• Work order: Restate word for word the lines of the records below, starting at the line that contains "3 stationary structures" and ending at the line that contains "### Which is", with both of those lines included and nothing else.

(Beginning of Records shown)
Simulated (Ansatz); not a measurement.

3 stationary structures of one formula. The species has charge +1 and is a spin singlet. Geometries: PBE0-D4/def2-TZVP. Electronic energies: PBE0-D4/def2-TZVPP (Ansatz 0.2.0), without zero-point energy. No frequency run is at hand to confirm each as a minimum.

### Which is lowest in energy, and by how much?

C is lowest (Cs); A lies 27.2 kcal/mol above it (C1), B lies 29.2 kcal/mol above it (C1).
(End of Records shown)

• Task answer:
3 stationary structures of one formula. The species has charge +1 and is a spin singlet. Geometries: PBE0-D4/def2-TZVP. Electronic energies: PBE0-D4/def2-TZVPP (Ansatz 0.2.0), without zero-point energy. No frequency run is at hand to confirm each as a minimum.

### Which is lowest in energy, and by how much?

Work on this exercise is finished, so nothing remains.